- - -

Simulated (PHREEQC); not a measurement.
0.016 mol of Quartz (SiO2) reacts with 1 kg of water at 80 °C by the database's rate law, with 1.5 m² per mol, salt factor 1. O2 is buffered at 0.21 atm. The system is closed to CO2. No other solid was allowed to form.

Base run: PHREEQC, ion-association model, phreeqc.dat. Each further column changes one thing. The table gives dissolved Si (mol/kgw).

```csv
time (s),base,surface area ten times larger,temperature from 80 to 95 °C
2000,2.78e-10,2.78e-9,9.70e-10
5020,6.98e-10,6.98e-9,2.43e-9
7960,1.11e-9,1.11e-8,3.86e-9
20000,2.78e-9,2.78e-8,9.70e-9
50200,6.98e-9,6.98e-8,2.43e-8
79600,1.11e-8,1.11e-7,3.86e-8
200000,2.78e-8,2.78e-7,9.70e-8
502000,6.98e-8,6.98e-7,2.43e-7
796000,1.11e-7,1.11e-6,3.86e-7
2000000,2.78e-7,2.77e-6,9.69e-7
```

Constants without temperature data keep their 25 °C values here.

- - -

## WORK ITEM
Restate the records above verbatim up to and including the line containing "0.016 mol of".

## RESULT
Simulated (PHREEQC); not a measurement.
0.016 mol of Quartz (SiO2) reacts with 1 kg of water at 80 °C by the database's rate law, with 1.5 m² per mol, salt factor 1. O2 is buffered at 0.21 atm. The system is closed to CO2. No other solid was allowed to form.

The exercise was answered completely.